**ACTIVITY:** Exactly retype the lines of the material from its first line to the line with "Potentials or basis: VASP PAW PBE potentials, release 64 (Ni).", including both.

**RECORD EXTRACTS:**
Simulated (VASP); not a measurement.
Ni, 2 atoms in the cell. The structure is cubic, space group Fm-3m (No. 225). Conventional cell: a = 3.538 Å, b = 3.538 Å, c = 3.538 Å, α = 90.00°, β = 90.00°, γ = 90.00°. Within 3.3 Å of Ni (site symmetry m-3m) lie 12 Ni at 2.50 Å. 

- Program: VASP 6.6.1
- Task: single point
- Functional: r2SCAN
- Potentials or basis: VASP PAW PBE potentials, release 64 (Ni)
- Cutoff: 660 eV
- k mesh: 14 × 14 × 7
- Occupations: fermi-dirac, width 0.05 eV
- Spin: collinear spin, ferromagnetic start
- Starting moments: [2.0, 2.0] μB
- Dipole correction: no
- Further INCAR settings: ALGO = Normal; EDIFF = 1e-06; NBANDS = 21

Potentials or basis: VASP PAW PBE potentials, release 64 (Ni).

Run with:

**EXERCISE ANSWER:**
Simulated (VASP); not a measurement.
Ni, 2 atoms in the cell. The structure is cubic, space group Fm-3m (No. 225). Conventional cell: a = 3.538 Å, b = 3.538 Å, c = 3.538 Å, α = 90.00°, β = 90.00°, γ = 90.00°. Within 3.3 Å of Ni (site symmetry m-3m) lie 12 Ni at 2.50 Å. 

- Program: VASP 6.6.1
- Task: single point
- Functional: r2SCAN
- Potentials or basis: VASP PAW PBE potentials, release 64 (Ni)
- Cutoff: 660 eV
- k mesh: 14 × 14 × 7
- Occupations: fermi-dirac, width 0.05 eV
- Spin: collinear spin, ferromagnetic start
- Starting moments: [2.0, 2.0] μB
- Dipole correction: no
- Further INCAR settings: ALGO = Normal; EDIFF = 1e-06; NBANDS = 21

Potentials or basis: VASP PAW PBE potentials, release 64 (Ni).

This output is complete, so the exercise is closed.